Segment Open
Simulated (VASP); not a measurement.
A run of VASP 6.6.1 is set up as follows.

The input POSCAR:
Segment Closed

Nothing should be omitted or altered. Retype the records exactly.

Simulated (VASP); not a measurement.
A run of VASP 6.6.1 is set up as follows.

The input POSCAR:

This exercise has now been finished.